◆ ◆ ◆ ◆ ◆

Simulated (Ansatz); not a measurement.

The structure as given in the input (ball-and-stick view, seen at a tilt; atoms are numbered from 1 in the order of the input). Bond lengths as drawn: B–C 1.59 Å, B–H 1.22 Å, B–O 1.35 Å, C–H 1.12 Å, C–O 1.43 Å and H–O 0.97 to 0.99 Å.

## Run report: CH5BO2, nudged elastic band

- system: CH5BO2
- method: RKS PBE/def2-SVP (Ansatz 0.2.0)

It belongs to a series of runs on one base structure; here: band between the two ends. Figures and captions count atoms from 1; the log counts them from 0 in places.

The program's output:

◆ ◆ ◆ ◆ ◆

Work item
Write out a word-for-word copy of every entry above.

Expected answer
Simulated (Ansatz); not a measurement.

The structure as given in the input (ball-and-stick view, seen at a tilt; atoms are numbered from 1 in the order of the input). Bond lengths as drawn: B–C 1.59 Å, B–H 1.22 Å, B–O 1.35 Å, C–H 1.12 Å, C–O 1.43 Å and H–O 0.97 to 0.99 Å.

## Run report: CH5BO2, nudged elastic band

- system: CH5BO2
- method: RKS PBE/def2-SVP (Ansatz 0.2.0)

It belongs to a series of runs on one base structure; here: band between the two ends. Figures and captions count atoms from 1; the log counts them from 0 in places.

The program's output:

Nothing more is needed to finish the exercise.